» **Brief**:
Until the line containing "Question: What did" has been reproduced, keep reproducing each line of the material below exactly, starting with the first.

### Information provided ###

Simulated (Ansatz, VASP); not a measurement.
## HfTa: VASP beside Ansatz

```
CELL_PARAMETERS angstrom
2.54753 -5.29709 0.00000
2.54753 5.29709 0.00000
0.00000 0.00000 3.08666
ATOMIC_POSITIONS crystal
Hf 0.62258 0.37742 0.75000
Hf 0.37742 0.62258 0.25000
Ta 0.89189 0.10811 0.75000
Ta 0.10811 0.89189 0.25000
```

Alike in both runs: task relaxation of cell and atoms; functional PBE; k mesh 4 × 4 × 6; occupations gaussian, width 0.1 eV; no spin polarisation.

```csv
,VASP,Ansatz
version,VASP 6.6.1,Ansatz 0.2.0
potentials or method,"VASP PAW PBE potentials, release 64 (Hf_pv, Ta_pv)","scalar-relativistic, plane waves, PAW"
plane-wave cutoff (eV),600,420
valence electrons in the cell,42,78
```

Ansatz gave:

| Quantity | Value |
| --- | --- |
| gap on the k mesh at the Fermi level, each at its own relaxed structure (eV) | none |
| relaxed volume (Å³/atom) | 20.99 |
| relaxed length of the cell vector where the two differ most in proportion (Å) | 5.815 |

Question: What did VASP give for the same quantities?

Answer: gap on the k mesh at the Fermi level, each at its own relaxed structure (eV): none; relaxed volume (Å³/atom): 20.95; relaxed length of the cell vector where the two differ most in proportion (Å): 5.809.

###

» **Task output**:
Simulated (Ansatz, VASP); not a measurement.
## HfTa: VASP beside Ansatz

```
CELL_PARAMETERS angstrom
2.54753 -5.29709 0.00000
2.54753 5.29709 0.00000
0.00000 0.00000 3.08666
ATOMIC_POSITIONS crystal
Hf 0.62258 0.37742 0.75000
Hf 0.37742 0.62258 0.25000
Ta 0.89189 0.10811 0.75000
Ta 0.10811 0.89189 0.25000
```

Alike in both runs: task relaxation of cell and atoms; functional PBE; k mesh 4 × 4 × 6; occupations gaussian, width 0.1 eV; no spin polarisation.

```csv
,VASP,Ansatz
version,VASP 6.6.1,Ansatz 0.2.0
potentials or method,"VASP PAW PBE potentials, release 64 (Hf_pv, Ta_pv)","scalar-relativistic, plane waves, PAW"
plane-wave cutoff (eV),600,420
valence electrons in the cell,42,78
```

Ansatz gave:

| Quantity | Value |
| --- | --- |
| gap on the k mesh at the Fermi level, each at its own relaxed structure (eV) | none |
| relaxed volume (Å³/atom) | 20.99 |
| relaxed length of the cell vector where the two differ most in proportion (Å) | 5.815 |

Question: What did VASP give for the same quantities?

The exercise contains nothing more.